*Task item*. Could you transcribe all of the data word for word?

....

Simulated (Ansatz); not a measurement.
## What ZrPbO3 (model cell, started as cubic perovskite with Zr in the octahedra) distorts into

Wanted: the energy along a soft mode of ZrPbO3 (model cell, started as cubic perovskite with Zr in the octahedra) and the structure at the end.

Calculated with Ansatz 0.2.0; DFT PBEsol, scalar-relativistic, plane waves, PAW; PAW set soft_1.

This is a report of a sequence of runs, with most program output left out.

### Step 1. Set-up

....

*Written solution*.
Simulated (Ansatz); not a measurement.
## What ZrPbO3 (model cell, started as cubic perovskite with Zr in the octahedra) distorts into

Wanted: the energy along a soft mode of ZrPbO3 (model cell, started as cubic perovskite with Zr in the octahedra) and the structure at the end.

Calculated with Ansatz 0.2.0; DFT PBEsol, scalar-relativistic, plane waves, PAW; PAW set soft_1.

This is a report of a sequence of runs, with most program output left out.

### Step 1. Set-up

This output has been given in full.